» **ASSIGNED TASK**:
The records appear below. Repeat them exactly.

» **EXTRACTED ENTRIES**:
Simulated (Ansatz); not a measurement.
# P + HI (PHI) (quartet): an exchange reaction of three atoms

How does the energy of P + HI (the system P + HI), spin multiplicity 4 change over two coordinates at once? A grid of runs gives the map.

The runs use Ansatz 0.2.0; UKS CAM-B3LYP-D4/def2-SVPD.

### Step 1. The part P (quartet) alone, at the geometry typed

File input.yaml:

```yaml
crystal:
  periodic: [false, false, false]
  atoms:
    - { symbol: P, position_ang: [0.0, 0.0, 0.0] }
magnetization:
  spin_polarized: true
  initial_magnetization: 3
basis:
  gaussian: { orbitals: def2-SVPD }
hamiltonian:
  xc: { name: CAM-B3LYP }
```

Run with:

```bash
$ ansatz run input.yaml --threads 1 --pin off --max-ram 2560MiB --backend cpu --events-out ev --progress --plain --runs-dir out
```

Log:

» **WORKED SOLUTION**:
Simulated (Ansatz); not a measurement.
# P + HI (PHI) (quartet): an exchange reaction of three atoms

How does the energy of P + HI (the system P + HI), spin multiplicity 4 change over two coordinates at once? A grid of runs gives the map.

The runs use Ansatz 0.2.0; UKS CAM-B3LYP-D4/def2-SVPD.

### Step 1. The part P (quartet) alone, at the geometry typed

File input.yaml:

```yaml
crystal:
  periodic: [false, false, false]
  atoms:
    - { symbol: P, position_ang: [0.0, 0.0, 0.0] }
magnetization:
  spin_polarized: true
  initial_magnetization: 3
basis:
  gaussian: { orbitals: def2-SVPD }
hamiltonian:
  xc: { name: CAM-B3LYP }
```

Run with:

```bash
$ ansatz run input.yaml --threads 1 --pin off --max-ram 2560MiB --backend cpu --events-out ev --progress --plain --runs-dir out
```

Log:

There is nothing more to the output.